WORK INSTRUCTION
The required output is every entry below, copied exactly.

DATA LISTING
*** Begin section ***

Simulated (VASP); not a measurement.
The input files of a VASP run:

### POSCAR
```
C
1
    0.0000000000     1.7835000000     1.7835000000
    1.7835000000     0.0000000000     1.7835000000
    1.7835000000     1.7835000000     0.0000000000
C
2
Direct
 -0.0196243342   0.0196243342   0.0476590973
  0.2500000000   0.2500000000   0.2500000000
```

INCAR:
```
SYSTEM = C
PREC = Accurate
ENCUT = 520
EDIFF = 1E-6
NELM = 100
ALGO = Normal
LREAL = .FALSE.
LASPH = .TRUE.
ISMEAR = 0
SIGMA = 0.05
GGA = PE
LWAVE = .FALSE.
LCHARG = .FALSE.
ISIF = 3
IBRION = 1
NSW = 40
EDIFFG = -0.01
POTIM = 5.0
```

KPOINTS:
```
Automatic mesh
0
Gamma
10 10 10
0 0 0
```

*** End section ***

RESPONSE AREA
Simulated (VASP); not a measurement.
The input files of a VASP run:

### POSCAR
```
C
1
    0.0000000000     1.7835000000     1.7835000000
    1.7835000000     0.0000000000     1.7835000000
    1.7835000000     1.7835000000     0.0000000000
C
2
Direct
 -0.0196243342   0.0196243342   0.0476590973
  0.2500000000   0.2500000000   0.2500000000
```

INCAR:
```
SYSTEM = C
PREC = Accurate
ENCUT = 520
EDIFF = 1E-6
NELM = 100
ALGO = Normal
LREAL = .FALSE.
LASPH = .TRUE.
ISMEAR = 0
SIGMA = 0.05
GGA = PE
LWAVE = .FALSE.
LCHARG = .FALSE.
ISIF = 3
IBRION = 1
NSW = 40
EDIFFG = -0.01
POTIM = 5.0
```

KPOINTS:
```
Automatic mesh
0
Gamma
10 10 10
0 0 0
```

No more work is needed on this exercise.